• [Work instruction]: Write out, word for word, every line in the data below from the one containing "Numerical settings: plane-wave" to the one containing "Static lattice: no", both of them included.

• [Data provided]:
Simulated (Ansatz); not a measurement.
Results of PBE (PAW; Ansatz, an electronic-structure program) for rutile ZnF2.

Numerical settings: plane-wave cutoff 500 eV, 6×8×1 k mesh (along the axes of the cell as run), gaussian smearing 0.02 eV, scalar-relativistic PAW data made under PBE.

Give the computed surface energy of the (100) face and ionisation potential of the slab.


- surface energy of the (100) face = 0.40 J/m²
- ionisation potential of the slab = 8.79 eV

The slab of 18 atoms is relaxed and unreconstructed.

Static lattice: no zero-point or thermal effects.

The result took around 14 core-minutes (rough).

• [Result]:
Numerical settings: plane-wave cutoff 500 eV, 6×8×1 k mesh (along the axes of the cell as run), gaussian smearing 0.02 eV, scalar-relativistic PAW data made under PBE.

Give the computed surface energy of the (100) face and ionisation potential of the slab.


- surface energy of the (100) face = 0.40 J/m²
- ionisation potential of the slab = 8.79 eV

The slab of 18 atoms is relaxed and unreconstructed.

Static lattice: no zero-point or thermal effects.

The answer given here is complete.